Record set START
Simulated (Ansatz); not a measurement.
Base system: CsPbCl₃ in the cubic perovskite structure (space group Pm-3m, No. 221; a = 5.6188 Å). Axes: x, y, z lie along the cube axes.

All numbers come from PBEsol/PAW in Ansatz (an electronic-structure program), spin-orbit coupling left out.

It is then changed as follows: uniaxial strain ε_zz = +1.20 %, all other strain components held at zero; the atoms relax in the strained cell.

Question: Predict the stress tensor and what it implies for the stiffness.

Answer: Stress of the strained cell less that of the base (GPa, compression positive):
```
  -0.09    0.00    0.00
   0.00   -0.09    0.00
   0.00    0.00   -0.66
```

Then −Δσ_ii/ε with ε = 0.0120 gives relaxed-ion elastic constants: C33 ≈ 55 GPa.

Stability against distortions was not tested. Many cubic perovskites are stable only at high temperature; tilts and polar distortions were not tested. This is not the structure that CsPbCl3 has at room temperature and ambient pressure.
Record set END

Each record above should be retyped in full, exactly as shown.

(Response area)
Simulated (Ansatz); not a measurement.
Base system: CsPbCl₃ in the cubic perovskite structure (space group Pm-3m, No. 221; a = 5.6188 Å). Axes: x, y, z lie along the cube axes.

All numbers come from PBEsol/PAW in Ansatz (an electronic-structure program), spin-orbit coupling left out.

It is then changed as follows: uniaxial strain ε_zz = +1.20 %, all other strain components held at zero; the atoms relax in the strained cell.

Question: Predict the stress tensor and what it implies for the stiffness.

Answer: Stress of the strained cell less that of the base (GPa, compression positive):
```
  -0.09    0.00    0.00
   0.00   -0.09    0.00
   0.00    0.00   -0.66
```

Then −Δσ_ii/ε with ε = 0.0120 gives relaxed-ion elastic constants: C33 ≈ 55 GPa.

Stability against distortions was not tested. Many cubic perovskites are stable only at high temperature; tilts and polar distortions were not tested. This is not the structure that CsPbCl3 has at room temperature and ambient pressure.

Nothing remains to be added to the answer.